(Work task): Starting with the opening line of the material, restate every line word for word, and end on the line containing "The results are computed with Ansatz 0.2.0.".

────

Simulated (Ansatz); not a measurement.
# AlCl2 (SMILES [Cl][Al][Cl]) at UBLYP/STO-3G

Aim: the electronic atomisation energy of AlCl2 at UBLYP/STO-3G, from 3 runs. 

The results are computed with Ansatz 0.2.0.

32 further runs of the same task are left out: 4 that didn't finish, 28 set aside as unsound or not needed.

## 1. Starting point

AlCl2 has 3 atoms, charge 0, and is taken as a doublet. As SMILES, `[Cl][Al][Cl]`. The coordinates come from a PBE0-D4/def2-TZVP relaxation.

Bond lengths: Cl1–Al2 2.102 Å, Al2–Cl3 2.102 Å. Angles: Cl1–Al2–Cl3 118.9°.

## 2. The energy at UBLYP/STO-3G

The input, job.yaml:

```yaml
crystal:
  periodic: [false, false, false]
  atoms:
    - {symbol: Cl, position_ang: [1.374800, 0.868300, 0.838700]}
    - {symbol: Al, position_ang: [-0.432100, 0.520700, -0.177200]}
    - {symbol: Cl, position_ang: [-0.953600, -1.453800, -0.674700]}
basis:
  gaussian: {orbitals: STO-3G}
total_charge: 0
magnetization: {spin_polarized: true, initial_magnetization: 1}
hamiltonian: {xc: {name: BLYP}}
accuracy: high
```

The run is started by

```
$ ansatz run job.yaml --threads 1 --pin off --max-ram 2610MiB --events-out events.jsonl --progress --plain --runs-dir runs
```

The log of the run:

────

(Exercise result):
Simulated (Ansatz); not a measurement.
# AlCl2 (SMILES [Cl][Al][Cl]) at UBLYP/STO-3G

Aim: the electronic atomisation energy of AlCl2 at UBLYP/STO-3G, from 3 runs. 

The results are computed with Ansatz 0.2.0.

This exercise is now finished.